☆ ☆ ☆ ☆ ☆ ☆ ☆

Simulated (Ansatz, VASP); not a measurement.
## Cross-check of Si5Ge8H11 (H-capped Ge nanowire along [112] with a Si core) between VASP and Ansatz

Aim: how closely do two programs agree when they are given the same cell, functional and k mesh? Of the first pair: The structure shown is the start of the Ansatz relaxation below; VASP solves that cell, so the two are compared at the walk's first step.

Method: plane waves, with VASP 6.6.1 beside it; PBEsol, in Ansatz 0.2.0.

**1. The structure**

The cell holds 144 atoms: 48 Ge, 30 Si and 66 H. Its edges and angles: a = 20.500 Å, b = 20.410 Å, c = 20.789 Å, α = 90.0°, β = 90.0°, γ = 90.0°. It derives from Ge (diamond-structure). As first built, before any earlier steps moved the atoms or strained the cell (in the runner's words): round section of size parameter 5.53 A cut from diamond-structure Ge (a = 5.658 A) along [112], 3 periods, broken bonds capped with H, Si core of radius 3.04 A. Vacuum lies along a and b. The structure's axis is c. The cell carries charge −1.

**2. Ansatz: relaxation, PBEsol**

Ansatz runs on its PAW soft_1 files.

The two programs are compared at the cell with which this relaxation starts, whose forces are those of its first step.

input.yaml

☆ ☆ ☆ ☆ ☆ ☆ ☆

◆ Task item ◆
The output should restate the data exactly, with no line missing.

◆ Solution ◆
Simulated (Ansatz, VASP); not a measurement.
## Cross-check of Si5Ge8H11 (H-capped Ge nanowire along [112] with a Si core) between VASP and Ansatz

Aim: how closely do two programs agree when they are given the same cell, functional and k mesh? Of the first pair: The structure shown is the start of the Ansatz relaxation below; VASP solves that cell, so the two are compared at the walk's first step.

Method: plane waves, with VASP 6.6.1 beside it; PBEsol, in Ansatz 0.2.0.

**1. The structure**

The cell holds 144 atoms: 48 Ge, 30 Si and 66 H. Its edges and angles: a = 20.500 Å, b = 20.410 Å, c = 20.789 Å, α = 90.0°, β = 90.0°, γ = 90.0°. It derives from Ge (diamond-structure). As first built, before any earlier steps moved the atoms or strained the cell (in the runner's words): round section of size parameter 5.53 A cut from diamond-structure Ge (a = 5.658 A) along [112], 3 periods, broken bonds capped with H, Si core of radius 3.04 A. Vacuum lies along a and b. The structure's axis is c. The cell carries charge −1.

**2. Ansatz: relaxation, PBEsol**

Ansatz runs on its PAW soft_1 files.

The two programs are compared at the cell with which this relaxation starts, whose forces are those of its first step.

input.yaml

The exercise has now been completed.